DATA LISTING »
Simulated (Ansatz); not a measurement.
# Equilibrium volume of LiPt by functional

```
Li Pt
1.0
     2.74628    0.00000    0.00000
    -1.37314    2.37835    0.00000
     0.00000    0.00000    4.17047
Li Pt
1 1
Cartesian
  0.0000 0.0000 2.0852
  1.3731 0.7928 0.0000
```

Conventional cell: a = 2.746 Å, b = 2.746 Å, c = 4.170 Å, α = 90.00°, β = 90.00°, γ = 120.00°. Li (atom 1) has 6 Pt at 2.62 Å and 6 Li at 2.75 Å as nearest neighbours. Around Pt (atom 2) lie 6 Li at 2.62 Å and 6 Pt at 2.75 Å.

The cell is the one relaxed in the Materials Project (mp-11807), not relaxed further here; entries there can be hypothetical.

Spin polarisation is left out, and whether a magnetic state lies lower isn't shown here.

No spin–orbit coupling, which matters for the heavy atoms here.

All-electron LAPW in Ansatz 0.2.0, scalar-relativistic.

WORK INSTRUCTION »
Up to and including the line with "No spin–orbit coupling, which", reproduce the material above exactly as it appears, starting from its first line.

TASK SOLUTION »
Simulated (Ansatz); not a measurement.
# Equilibrium volume of LiPt by functional

```
Li Pt
1.0
     2.74628    0.00000    0.00000
    -1.37314    2.37835    0.00000
     0.00000    0.00000    4.17047
Li Pt
1 1
Cartesian
  0.0000 0.0000 2.0852
  1.3731 0.7928 0.0000
```

Conventional cell: a = 2.746 Å, b = 2.746 Å, c = 4.170 Å, α = 90.00°, β = 90.00°, γ = 120.00°. Li (atom 1) has 6 Pt at 2.62 Å and 6 Li at 2.75 Å as nearest neighbours. Around Pt (atom 2) lie 6 Li at 2.62 Å and 6 Pt at 2.75 Å.

The cell is the one relaxed in the Materials Project (mp-11807), not relaxed further here; entries there can be hypothetical.

Spin polarisation is left out, and whether a magnetic state lies lower isn't shown here.

No spin–orbit coupling, which matters for the heavy atoms here.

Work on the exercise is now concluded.